———
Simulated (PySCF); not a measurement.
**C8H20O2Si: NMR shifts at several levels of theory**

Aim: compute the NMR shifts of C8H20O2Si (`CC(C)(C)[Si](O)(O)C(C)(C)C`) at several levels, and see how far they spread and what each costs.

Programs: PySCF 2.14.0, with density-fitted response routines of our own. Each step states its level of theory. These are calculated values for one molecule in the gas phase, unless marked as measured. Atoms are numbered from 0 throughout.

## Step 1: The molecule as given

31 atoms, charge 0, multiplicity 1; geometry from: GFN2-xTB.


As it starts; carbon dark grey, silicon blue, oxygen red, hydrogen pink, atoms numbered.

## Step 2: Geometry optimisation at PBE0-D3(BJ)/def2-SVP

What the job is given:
———

Work order: The records above are to be printed out again exactly, without omission.

Response:
Simulated (PySCF); not a measurement.
**C8H20O2Si: NMR shifts at several levels of theory**

Aim: compute the NMR shifts of C8H20O2Si (`CC(C)(C)[Si](O)(O)C(C)(C)C`) at several levels, and see how far they spread and what each costs.

Programs: PySCF 2.14.0, with density-fitted response routines of our own. Each step states its level of theory. These are calculated values for one molecule in the gas phase, unless marked as measured. Atoms are numbered from 0 throughout.

## Step 1: The molecule as given

31 atoms, charge 0, multiplicity 1; geometry from: GFN2-xTB.


As it starts; carbon dark grey, silicon blue, oxygen red, hydrogen pink, atoms numbered.

## Step 2: Geometry optimisation at PBE0-D3(BJ)/def2-SVP

What the job is given:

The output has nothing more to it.